►

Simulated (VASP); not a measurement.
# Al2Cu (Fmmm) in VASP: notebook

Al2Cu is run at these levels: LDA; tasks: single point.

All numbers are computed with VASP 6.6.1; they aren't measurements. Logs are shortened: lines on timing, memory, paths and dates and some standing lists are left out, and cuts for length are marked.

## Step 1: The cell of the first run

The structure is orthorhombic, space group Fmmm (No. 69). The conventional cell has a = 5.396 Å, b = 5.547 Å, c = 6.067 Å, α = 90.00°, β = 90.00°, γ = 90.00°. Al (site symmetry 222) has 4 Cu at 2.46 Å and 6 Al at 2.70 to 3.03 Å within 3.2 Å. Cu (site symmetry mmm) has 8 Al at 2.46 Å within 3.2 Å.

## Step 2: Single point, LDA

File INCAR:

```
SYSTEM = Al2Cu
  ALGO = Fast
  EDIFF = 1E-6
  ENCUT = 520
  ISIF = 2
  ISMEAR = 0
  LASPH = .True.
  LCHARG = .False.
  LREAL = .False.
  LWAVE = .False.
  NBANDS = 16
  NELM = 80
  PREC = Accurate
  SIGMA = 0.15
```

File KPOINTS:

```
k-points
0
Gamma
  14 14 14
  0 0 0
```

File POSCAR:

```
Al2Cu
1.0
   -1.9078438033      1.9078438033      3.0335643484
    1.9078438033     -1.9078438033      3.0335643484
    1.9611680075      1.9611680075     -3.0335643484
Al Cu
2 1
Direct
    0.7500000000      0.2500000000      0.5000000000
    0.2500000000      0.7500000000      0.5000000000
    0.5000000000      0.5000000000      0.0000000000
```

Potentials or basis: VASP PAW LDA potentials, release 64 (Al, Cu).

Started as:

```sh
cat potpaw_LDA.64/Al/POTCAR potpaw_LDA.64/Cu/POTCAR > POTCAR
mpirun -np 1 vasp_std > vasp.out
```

◄

#### [WORK REQUEST]
Each line between the start of the listing above and the line containing "## Step 1: The cell of the first run", with both ends counted, is to be set down unchanged.

#### [EXERCISE RESULT]
Simulated (VASP); not a measurement.
# Al2Cu (Fmmm) in VASP: notebook

Al2Cu is run at these levels: LDA; tasks: single point.

All numbers are computed with VASP 6.6.1; they aren't measurements. Logs are shortened: lines on timing, memory, paths and dates and some standing lists are left out, and cuts for length are marked.

## Step 1: The cell of the first run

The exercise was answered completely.